◆ **WORK REQUEST**
Copy out all of the data below exactly, so that no word differs from the original.

◆ **ENTRIES SUPPLIED**
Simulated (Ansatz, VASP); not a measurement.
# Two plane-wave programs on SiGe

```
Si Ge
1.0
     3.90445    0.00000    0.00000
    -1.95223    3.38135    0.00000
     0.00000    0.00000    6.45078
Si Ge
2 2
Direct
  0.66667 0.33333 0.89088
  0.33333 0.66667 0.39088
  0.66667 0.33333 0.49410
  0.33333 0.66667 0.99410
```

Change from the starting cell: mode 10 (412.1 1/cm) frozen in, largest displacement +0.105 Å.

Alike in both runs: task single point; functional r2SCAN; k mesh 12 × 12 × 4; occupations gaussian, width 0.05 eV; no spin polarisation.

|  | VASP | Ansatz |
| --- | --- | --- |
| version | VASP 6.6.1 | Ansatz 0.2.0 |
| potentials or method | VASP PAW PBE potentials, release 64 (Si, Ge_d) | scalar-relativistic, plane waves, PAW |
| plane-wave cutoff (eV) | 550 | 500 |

◆ **REPLY**
Simulated (Ansatz, VASP); not a measurement.
# Two plane-wave programs on SiGe

```
Si Ge
1.0
     3.90445    0.00000    0.00000
    -1.95223    3.38135    0.00000
     0.00000    0.00000    6.45078
Si Ge
2 2
Direct
  0.66667 0.33333 0.89088
  0.33333 0.66667 0.39088
  0.66667 0.33333 0.49410
  0.33333 0.66667 0.99410
```

Change from the starting cell: mode 10 (412.1 1/cm) frozen in, largest displacement +0.105 Å.

Alike in both runs: task single point; functional r2SCAN; k mesh 12 × 12 × 4; occupations gaussian, width 0.05 eV; no spin polarisation.

|  | VASP | Ansatz |
| --- | --- | --- |
| version | VASP 6.6.1 | Ansatz 0.2.0 |
| potentials or method | VASP PAW PBE potentials, release 64 (Si, Ge_d) | scalar-relativistic, plane waves, PAW |
| plane-wave cutoff (eV) | 550 | 500 |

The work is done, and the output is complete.